(EXERCISE):
Please reproduce the listing in its entirety, exactly as shown.

━━━ SUPPLIED RECORDS

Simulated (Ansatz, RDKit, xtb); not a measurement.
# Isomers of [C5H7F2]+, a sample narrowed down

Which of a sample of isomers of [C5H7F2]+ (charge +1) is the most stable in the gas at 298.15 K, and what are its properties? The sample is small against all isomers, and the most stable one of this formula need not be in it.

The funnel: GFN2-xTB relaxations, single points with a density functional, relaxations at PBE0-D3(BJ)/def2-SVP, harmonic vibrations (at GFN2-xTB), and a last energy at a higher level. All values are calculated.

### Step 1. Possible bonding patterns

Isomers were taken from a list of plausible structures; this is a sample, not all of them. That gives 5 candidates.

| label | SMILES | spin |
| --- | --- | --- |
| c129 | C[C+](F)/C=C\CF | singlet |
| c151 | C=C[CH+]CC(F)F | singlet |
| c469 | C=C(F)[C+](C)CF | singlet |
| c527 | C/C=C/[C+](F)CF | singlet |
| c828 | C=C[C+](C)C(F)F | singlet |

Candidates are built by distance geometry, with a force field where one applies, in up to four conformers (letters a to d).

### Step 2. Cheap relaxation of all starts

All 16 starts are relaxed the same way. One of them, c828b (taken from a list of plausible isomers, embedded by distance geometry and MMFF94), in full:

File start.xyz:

━━━━━━

(PROBLEM SOLUTION):
Simulated (Ansatz, RDKit, xtb); not a measurement.
# Isomers of [C5H7F2]+, a sample narrowed down

Which of a sample of isomers of [C5H7F2]+ (charge +1) is the most stable in the gas at 298.15 K, and what are its properties? The sample is small against all isomers, and the most stable one of this formula need not be in it.

The funnel: GFN2-xTB relaxations, single points with a density functional, relaxations at PBE0-D3(BJ)/def2-SVP, harmonic vibrations (at GFN2-xTB), and a last energy at a higher level. All values are calculated.

### Step 1. Possible bonding patterns

Isomers were taken from a list of plausible structures; this is a sample, not all of them. That gives 5 candidates.

| label | SMILES | spin |
| --- | --- | --- |
| c129 | C[C+](F)/C=C\CF | singlet |
| c151 | C=C[CH+]CC(F)F | singlet |
| c469 | C=C(F)[C+](C)CF | singlet |
| c527 | C/C=C/[C+](F)CF | singlet |
| c828 | C=C[C+](C)C(F)F | singlet |

Candidates are built by distance geometry, with a force field where one applies, in up to four conformers (letters a to d).

### Step 2. Cheap relaxation of all starts

All 16 starts are relaxed the same way. One of them, c828b (taken from a list of plausible isomers, embedded by distance geometry and MMFF94), in full:

File start.xyz:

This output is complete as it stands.